**Exercise:** A line-by-line copy of the material below is required.

━━ Extracted information ━━

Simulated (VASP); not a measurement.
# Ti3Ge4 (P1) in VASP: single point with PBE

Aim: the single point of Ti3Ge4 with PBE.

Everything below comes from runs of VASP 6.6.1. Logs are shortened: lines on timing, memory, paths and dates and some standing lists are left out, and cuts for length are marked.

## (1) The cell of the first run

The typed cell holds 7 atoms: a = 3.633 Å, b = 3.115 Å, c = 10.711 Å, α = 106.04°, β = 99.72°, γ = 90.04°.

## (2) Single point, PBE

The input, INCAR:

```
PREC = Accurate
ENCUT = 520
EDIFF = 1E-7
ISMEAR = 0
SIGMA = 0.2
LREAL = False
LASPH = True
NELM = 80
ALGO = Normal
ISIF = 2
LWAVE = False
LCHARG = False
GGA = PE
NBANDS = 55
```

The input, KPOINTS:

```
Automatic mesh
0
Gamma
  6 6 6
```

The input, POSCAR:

━━━

**Written answer:**
Simulated (VASP); not a measurement.
# Ti3Ge4 (P1) in VASP: single point with PBE

Aim: the single point of Ti3Ge4 with PBE.

Everything below comes from runs of VASP 6.6.1. Logs are shortened: lines on timing, memory, paths and dates and some standing lists are left out, and cuts for length are marked.

## (1) The cell of the first run

The typed cell holds 7 atoms: a = 3.633 Å, b = 3.115 Å, c = 10.711 Å, α = 106.04°, β = 99.72°, γ = 90.04°.

## (2) Single point, PBE

The input, INCAR:

```
PREC = Accurate
ENCUT = 520
EDIFF = 1E-7
ISMEAR = 0
SIGMA = 0.2
LREAL = False
LASPH = True
NELM = 80
ALGO = Normal
ISIF = 2
LWAVE = False
LCHARG = False
GGA = PE
NBANDS = 55
```

The input, KPOINTS:

```
Automatic mesh
0
Gamma
  6 6 6
```

The input, POSCAR:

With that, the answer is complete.